## Work item
Nothing should be output except the lines from the top of the material below through the line that contains "how much memory?", each exactly as written.

## Recorded information
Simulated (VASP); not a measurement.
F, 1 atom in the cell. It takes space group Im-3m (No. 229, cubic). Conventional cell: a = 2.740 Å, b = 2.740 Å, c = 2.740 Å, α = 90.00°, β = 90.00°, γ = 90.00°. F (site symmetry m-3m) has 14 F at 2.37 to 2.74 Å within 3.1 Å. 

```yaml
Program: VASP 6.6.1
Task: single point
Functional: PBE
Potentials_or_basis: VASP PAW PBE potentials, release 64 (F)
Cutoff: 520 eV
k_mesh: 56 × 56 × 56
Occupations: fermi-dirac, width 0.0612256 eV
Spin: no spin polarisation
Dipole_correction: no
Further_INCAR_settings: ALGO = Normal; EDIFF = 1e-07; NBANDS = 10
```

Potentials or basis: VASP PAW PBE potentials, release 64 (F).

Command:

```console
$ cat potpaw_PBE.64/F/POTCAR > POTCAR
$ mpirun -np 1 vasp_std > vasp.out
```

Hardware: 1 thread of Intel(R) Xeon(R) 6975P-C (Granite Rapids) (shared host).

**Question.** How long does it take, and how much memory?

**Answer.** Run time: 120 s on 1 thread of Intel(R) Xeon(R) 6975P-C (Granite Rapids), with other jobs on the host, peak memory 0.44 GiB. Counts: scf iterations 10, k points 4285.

## Your solution
Simulated (VASP); not a measurement.
F, 1 atom in the cell. It takes space group Im-3m (No. 229, cubic). Conventional cell: a = 2.740 Å, b = 2.740 Å, c = 2.740 Å, α = 90.00°, β = 90.00°, γ = 90.00°. F (site symmetry m-3m) has 14 F at 2.37 to 2.74 Å within 3.1 Å. 

```yaml
Program: VASP 6.6.1
Task: single point
Functional: PBE
Potentials_or_basis: VASP PAW PBE potentials, release 64 (F)
Cutoff: 520 eV
k_mesh: 56 × 56 × 56
Occupations: fermi-dirac, width 0.0612256 eV
Spin: no spin polarisation
Dipole_correction: no
Further_INCAR_settings: ALGO = Normal; EDIFF = 1e-07; NBANDS = 10
```

Potentials or basis: VASP PAW PBE potentials, release 64 (F).

Command:

```console
$ cat potpaw_PBE.64/F/POTCAR > POTCAR
$ mpirun -np 1 vasp_std > vasp.out
```

Hardware: 1 thread of Intel(R) Xeon(R) 6975P-C (Granite Rapids) (shared host).

**Question.** How long does it take, and how much memory?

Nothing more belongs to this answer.